Listed records:
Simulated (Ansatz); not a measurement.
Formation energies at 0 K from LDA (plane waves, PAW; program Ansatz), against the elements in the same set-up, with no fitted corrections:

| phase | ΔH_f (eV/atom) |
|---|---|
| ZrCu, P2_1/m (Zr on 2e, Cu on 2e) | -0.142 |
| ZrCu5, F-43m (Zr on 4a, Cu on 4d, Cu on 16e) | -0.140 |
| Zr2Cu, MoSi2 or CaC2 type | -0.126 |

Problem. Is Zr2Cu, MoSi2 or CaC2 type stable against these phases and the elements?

Action item: From the records above, extract every entry exactly as given.

Expected answer:
Simulated (Ansatz); not a measurement.
Formation energies at 0 K from LDA (plane waves, PAW; program Ansatz), against the elements in the same set-up, with no fitted corrections:

| phase | ΔH_f (eV/atom) |
|---|---|
| ZrCu, P2_1/m (Zr on 2e, Cu on 2e) | -0.142 |
| ZrCu5, F-43m (Zr on 4a, Cu on 4d, Cu on 16e) | -0.140 |
| Zr2Cu, MoSi2 or CaC2 type | -0.126 |

Problem. Is Zr2Cu, MoSi2 or CaC2 type stable against these phases and the elements?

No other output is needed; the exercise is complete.